● Work task: The response must contain every record, repeated exactly.

>>
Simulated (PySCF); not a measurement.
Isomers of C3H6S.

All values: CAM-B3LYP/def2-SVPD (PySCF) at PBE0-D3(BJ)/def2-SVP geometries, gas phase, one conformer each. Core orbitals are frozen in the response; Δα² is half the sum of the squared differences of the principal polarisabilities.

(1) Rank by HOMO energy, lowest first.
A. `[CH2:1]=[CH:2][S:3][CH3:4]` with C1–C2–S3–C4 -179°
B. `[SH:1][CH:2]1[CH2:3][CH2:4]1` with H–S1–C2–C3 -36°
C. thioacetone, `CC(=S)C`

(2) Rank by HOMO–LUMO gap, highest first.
<<

● Written solution:
Simulated (PySCF); not a measurement.
Isomers of C3H6S.

All values: CAM-B3LYP/def2-SVPD (PySCF) at PBE0-D3(BJ)/def2-SVP geometries, gas phase, one conformer each. Core orbitals are frozen in the response; Δα² is half the sum of the squared differences of the principal polarisabilities.

(1) Rank by HOMO energy, lowest first.
A. `[CH2:1]=[CH:2][S:3][CH3:4]` with C1–C2–S3–C4 -179°
B. `[SH:1][CH:2]1[CH2:3][CH2:4]1` with H–S1–C2–C3 -36°
C. thioacetone, `CC(=S)C`

(2) Rank by HOMO–LUMO gap, highest first.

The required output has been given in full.